Data for analysis:
__________________________________________________

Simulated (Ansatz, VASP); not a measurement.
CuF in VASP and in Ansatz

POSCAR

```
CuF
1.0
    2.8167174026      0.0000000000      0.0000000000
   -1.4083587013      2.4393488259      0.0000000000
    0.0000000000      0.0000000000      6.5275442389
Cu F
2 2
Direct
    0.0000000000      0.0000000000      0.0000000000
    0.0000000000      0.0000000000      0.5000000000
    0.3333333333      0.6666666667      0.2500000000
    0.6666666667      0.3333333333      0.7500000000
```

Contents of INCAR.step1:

__________________________________________________

Required action:
The material above must be output in full. Keep every word as it is.

Result:
Simulated (Ansatz, VASP); not a measurement.
CuF in VASP and in Ansatz

POSCAR

```
CuF
1.0
    2.8167174026      0.0000000000      0.0000000000
   -1.4083587013      2.4393488259      0.0000000000
    0.0000000000      0.0000000000      6.5275442389
Cu F
2 2
Direct
    0.0000000000      0.0000000000      0.0000000000
    0.0000000000      0.0000000000      0.5000000000
    0.3333333333      0.6666666667      0.2500000000
    0.6666666667      0.3333333333      0.7500000000
```

Contents of INCAR.step1:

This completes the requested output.